Could you please output all of the records exactly?

START INPUT DATA
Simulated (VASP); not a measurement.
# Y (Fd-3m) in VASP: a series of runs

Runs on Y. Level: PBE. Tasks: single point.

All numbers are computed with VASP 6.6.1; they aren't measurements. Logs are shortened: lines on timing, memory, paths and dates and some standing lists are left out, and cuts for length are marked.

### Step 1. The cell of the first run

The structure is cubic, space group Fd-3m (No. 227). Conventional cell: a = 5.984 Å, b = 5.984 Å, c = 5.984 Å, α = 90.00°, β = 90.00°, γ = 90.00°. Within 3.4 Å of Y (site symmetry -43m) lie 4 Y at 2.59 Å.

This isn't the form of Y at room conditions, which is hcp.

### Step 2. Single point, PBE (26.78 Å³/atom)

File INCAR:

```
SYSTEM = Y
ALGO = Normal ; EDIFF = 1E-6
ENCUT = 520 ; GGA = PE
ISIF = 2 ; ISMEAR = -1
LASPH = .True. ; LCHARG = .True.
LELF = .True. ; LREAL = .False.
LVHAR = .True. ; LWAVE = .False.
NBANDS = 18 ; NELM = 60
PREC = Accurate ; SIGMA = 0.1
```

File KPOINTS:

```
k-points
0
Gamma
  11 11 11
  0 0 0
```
END INPUT DATA

SOLUTION
Simulated (VASP); not a measurement.
# Y (Fd-3m) in VASP: a series of runs

Runs on Y. Level: PBE. Tasks: single point.

All numbers are computed with VASP 6.6.1; they aren't measurements. Logs are shortened: lines on timing, memory, paths and dates and some standing lists are left out, and cuts for length are marked.

### Step 1. The cell of the first run

The structure is cubic, space group Fd-3m (No. 227). Conventional cell: a = 5.984 Å, b = 5.984 Å, c = 5.984 Å, α = 90.00°, β = 90.00°, γ = 90.00°. Within 3.4 Å of Y (site symmetry -43m) lie 4 Y at 2.59 Å.

This isn't the form of Y at room conditions, which is hcp.

### Step 2. Single point, PBE (26.78 Å³/atom)

File INCAR:

```
SYSTEM = Y
ALGO = Normal ; EDIFF = 1E-6
ENCUT = 520 ; GGA = PE
ISIF = 2 ; ISMEAR = -1
LASPH = .True. ; LCHARG = .True.
LELF = .True. ; LREAL = .False.
LVHAR = .True. ; LWAVE = .False.
NBANDS = 18 ; NELM = 60
PREC = Accurate ; SIGMA = 0.1
```

File KPOINTS:

```
k-points
0
Gamma
  11 11 11
  0 0 0
```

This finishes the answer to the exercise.